BEGIN Information shown

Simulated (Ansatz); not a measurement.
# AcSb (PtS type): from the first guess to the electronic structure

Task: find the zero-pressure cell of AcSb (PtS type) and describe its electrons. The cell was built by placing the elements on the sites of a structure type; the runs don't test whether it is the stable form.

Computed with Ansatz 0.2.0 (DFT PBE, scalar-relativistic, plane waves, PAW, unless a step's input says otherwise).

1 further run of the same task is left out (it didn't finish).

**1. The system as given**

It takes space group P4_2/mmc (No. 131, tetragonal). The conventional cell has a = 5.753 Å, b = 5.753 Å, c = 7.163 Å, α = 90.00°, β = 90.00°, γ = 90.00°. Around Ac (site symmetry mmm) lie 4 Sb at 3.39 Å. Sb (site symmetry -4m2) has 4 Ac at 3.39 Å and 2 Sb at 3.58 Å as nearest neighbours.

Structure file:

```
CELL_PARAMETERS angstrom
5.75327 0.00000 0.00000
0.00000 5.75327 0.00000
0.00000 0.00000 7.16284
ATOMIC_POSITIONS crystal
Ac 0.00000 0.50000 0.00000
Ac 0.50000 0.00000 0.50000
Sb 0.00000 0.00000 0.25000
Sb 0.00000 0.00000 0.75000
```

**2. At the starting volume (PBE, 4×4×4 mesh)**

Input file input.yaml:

END Information shown

## Activity
Output, exactly and in full, the lines from the start of the entries above through the line that contains "(PBE, 4×4×4 mesh)**".

## Solution
Simulated (Ansatz); not a measurement.
# AcSb (PtS type): from the first guess to the electronic structure

Task: find the zero-pressure cell of AcSb (PtS type) and describe its electrons. The cell was built by placing the elements on the sites of a structure type; the runs don't test whether it is the stable form.

Computed with Ansatz 0.2.0 (DFT PBE, scalar-relativistic, plane waves, PAW, unless a step's input says otherwise).

1 further run of the same task is left out (it didn't finish).

**1. The system as given**

It takes space group P4_2/mmc (No. 131, tetragonal). The conventional cell has a = 5.753 Å, b = 5.753 Å, c = 7.163 Å, α = 90.00°, β = 90.00°, γ = 90.00°. Around Ac (site symmetry mmm) lie 4 Sb at 3.39 Å. Sb (site symmetry -4m2) has 4 Ac at 3.39 Å and 2 Sb at 3.58 Å as nearest neighbours.

Structure file:

```
CELL_PARAMETERS angstrom
5.75327 0.00000 0.00000
0.00000 5.75327 0.00000
0.00000 0.00000 7.16284
ATOMIC_POSITIONS crystal
Ac 0.00000 0.50000 0.00000
Ac 0.50000 0.00000 0.50000
Sb 0.00000 0.00000 0.25000
Sb 0.00000 0.00000 0.75000
```

**2. At the starting volume (PBE, 4×4×4 mesh)**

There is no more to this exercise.